*Given entries*.
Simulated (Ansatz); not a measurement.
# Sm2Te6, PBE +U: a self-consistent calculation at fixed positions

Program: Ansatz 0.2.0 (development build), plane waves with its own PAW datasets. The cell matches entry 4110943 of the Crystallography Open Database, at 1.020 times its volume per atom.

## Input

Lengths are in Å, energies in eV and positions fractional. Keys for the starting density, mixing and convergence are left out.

*Action item*.
Give back the listing exactly, please, from its first line to the line containing "Program: Ansatz 0.2.0", inclusive, and nothing past that line.

*Task result*.
Simulated (Ansatz); not a measurement.
# Sm2Te6, PBE +U: a self-consistent calculation at fixed positions

Program: Ansatz 0.2.0 (development build), plane waves with its own PAW datasets. The cell matches entry 4110943 of the Crystallography Open Database, at 1.020 times its volume per atom.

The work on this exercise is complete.